----- Records supplied -----
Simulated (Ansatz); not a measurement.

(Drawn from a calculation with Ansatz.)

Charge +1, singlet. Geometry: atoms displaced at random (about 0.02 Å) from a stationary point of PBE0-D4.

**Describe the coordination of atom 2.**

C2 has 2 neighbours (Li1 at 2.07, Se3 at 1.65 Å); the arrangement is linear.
-----

# Work item:
The data above, all of it, needs to be output exactly as written.

# Exercise answer:
Simulated (Ansatz); not a measurement.

(Drawn from a calculation with Ansatz.)

Charge +1, singlet. Geometry: atoms displaced at random (about 0.02 Å) from a stationary point of PBE0-D4.

**Describe the coordination of atom 2.**

C2 has 2 neighbours (Li1 at 2.07, Se3 at 1.65 Å); the arrangement is linear.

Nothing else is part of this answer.